__WORK REQUEST__:
Copy every entry. Do not alter a single word.

**** DATASET ENTRIES

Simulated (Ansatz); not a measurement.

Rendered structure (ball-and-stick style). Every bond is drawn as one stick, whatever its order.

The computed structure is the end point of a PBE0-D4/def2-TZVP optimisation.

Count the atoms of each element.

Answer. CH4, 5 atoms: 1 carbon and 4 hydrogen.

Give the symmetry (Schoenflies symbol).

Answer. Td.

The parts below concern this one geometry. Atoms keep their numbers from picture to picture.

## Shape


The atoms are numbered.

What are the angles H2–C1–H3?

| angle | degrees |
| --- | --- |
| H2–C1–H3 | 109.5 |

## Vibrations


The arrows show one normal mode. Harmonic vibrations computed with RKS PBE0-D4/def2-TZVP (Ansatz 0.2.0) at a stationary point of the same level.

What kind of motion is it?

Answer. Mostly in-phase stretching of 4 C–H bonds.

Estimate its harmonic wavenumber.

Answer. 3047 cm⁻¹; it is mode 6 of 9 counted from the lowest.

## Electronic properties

********

__RESPONSE AREA__:
Simulated (Ansatz); not a measurement.

Rendered structure (ball-and-stick style). Every bond is drawn as one stick, whatever its order.

The computed structure is the end point of a PBE0-D4/def2-TZVP optimisation.

Count the atoms of each element.

Answer. CH4, 5 atoms: 1 carbon and 4 hydrogen.

Give the symmetry (Schoenflies symbol).

Answer. Td.

The parts below concern this one geometry. Atoms keep their numbers from picture to picture.

## Shape


The atoms are numbered.

What are the angles H2–C1–H3?

| angle | degrees |
| --- | --- |
| H2–C1–H3 | 109.5 |

## Vibrations


The arrows show one normal mode. Harmonic vibrations computed with RKS PBE0-D4/def2-TZVP (Ansatz 0.2.0) at a stationary point of the same level.

What kind of motion is it?

Answer. Mostly in-phase stretching of 4 C–H bonds.

Estimate its harmonic wavenumber.

Answer. 3047 cm⁻¹; it is mode 6 of 9 counted from the lowest.

## Electronic properties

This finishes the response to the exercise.